• [Exercise]
Output the opening lines of the records exactly. End with the line that contains "Change from the".

• [Extracted material]
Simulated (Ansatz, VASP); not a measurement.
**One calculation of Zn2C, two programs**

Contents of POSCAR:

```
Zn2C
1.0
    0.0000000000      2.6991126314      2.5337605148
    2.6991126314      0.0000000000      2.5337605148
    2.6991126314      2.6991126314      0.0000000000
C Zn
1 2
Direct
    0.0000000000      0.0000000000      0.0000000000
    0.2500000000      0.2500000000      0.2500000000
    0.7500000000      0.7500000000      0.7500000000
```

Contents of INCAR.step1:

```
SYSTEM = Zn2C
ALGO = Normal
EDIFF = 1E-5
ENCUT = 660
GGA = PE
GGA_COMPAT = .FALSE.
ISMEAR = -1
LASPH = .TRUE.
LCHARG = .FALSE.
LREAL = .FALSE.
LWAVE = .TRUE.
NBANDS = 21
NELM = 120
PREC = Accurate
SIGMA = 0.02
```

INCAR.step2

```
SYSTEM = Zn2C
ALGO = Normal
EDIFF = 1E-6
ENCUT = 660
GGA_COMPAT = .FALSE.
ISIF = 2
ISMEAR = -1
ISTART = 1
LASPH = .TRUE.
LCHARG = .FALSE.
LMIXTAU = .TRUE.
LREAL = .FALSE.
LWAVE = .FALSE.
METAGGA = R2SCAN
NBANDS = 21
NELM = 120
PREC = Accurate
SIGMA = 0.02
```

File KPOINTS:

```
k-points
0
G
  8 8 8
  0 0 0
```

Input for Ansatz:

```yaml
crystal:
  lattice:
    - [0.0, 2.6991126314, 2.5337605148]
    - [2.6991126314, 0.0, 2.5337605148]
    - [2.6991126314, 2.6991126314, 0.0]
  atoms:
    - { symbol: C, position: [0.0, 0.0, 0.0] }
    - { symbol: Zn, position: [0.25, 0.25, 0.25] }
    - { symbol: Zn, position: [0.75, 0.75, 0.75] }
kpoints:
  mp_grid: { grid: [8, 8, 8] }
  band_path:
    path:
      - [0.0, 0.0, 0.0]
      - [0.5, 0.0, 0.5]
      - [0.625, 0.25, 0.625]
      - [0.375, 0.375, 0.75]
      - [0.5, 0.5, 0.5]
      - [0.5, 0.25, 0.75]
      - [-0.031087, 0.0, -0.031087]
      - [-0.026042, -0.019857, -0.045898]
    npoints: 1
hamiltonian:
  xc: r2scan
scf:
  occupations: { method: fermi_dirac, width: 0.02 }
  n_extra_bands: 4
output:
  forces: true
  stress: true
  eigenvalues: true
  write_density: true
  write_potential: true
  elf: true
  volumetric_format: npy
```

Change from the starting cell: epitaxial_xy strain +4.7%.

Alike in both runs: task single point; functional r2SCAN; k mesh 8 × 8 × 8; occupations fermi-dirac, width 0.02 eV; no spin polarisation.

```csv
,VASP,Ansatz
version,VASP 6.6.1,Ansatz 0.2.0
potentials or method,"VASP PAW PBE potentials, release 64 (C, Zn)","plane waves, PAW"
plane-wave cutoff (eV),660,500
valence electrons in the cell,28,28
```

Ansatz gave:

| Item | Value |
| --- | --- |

• [Answer space]
Simulated (Ansatz, VASP); not a measurement.
**One calculation of Zn2C, two programs**

Contents of POSCAR:

```
Zn2C
1.0
    0.0000000000      2.6991126314      2.5337605148
    2.6991126314      0.0000000000      2.5337605148
    2.6991126314      2.6991126314      0.0000000000
C Zn
1 2
Direct
    0.0000000000      0.0000000000      0.0000000000
    0.2500000000      0.2500000000      0.2500000000
    0.7500000000      0.7500000000      0.7500000000
```

Contents of INCAR.step1:

```
SYSTEM = Zn2C
ALGO = Normal
EDIFF = 1E-5
ENCUT = 660
GGA = PE
GGA_COMPAT = .FALSE.
ISMEAR = -1
LASPH = .TRUE.
LCHARG = .FALSE.
LREAL = .FALSE.
LWAVE = .TRUE.
NBANDS = 21
NELM = 120
PREC = Accurate
SIGMA = 0.02
```

INCAR.step2

```
SYSTEM = Zn2C
ALGO = Normal
EDIFF = 1E-6
ENCUT = 660
GGA_COMPAT = .FALSE.
ISIF = 2
ISMEAR = -1
ISTART = 1
LASPH = .TRUE.
LCHARG = .FALSE.
LMIXTAU = .TRUE.
LREAL = .FALSE.
LWAVE = .FALSE.
METAGGA = R2SCAN
NBANDS = 21
NELM = 120
PREC = Accurate
SIGMA = 0.02
```

File KPOINTS:

```
k-points
0
G
  8 8 8
  0 0 0
```

Input for Ansatz:

```yaml
crystal:
  lattice:
    - [0.0, 2.6991126314, 2.5337605148]
    - [2.6991126314, 0.0, 2.5337605148]
    - [2.6991126314, 2.6991126314, 0.0]
  atoms:
    - { symbol: C, position: [0.0, 0.0, 0.0] }
    - { symbol: Zn, position: [0.25, 0.25, 0.25] }
    - { symbol: Zn, position: [0.75, 0.75, 0.75] }
kpoints:
  mp_grid: { grid: [8, 8, 8] }
  band_path:
    path:
      - [0.0, 0.0, 0.0]
      - [0.5, 0.0, 0.5]
      - [0.625, 0.25, 0.625]
      - [0.375, 0.375, 0.75]
      - [0.5, 0.5, 0.5]
      - [0.5, 0.25, 0.75]
      - [-0.031087, 0.0, -0.031087]
      - [-0.026042, -0.019857, -0.045898]
    npoints: 1
hamiltonian:
  xc: r2scan
scf:
  occupations: { method: fermi_dirac, width: 0.02 }
  n_extra_bands: 4
output:
  forces: true
  stress: true
  eigenvalues: true
  write_density: true
  write_potential: true
  elf: true
  volumetric_format: npy
```

Change from the starting cell: epitaxial_xy strain +4.7%.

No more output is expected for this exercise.